■ **ACTIVITY**
Nothing but the lines from the start of the records through the line that contains "# BaY2NiO5, PBE" is to be copied, and each is to be copied exactly.

■ **PROVIDED MATERIAL**
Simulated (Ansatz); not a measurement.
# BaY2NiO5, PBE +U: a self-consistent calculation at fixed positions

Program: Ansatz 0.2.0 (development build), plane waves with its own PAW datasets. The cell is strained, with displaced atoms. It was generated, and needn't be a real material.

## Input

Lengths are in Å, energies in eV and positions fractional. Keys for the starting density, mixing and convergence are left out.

■ **SOLUTION**
Simulated (Ansatz); not a measurement.
# BaY2NiO5, PBE +U: a self-consistent calculation at fixed positions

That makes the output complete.